** Opening Supplied material block **

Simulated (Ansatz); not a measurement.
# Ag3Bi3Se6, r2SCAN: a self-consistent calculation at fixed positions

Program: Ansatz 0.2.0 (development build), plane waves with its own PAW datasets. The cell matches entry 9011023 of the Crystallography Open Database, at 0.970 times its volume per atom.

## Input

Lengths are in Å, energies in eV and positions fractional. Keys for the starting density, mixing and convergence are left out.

** Closing Supplied material block **

» Work item:
All of the data above is to be given again, word for word.

» Your response:
Simulated (Ansatz); not a measurement.
# Ag3Bi3Se6, r2SCAN: a self-consistent calculation at fixed positions

Program: Ansatz 0.2.0 (development build), plane waves with its own PAW datasets. The cell matches entry 9011023 of the Crystallography Open Database, at 0.970 times its volume per atom.

## Input

Lengths are in Å, energies in eV and positions fractional. Keys for the starting density, mixing and convergence are left out.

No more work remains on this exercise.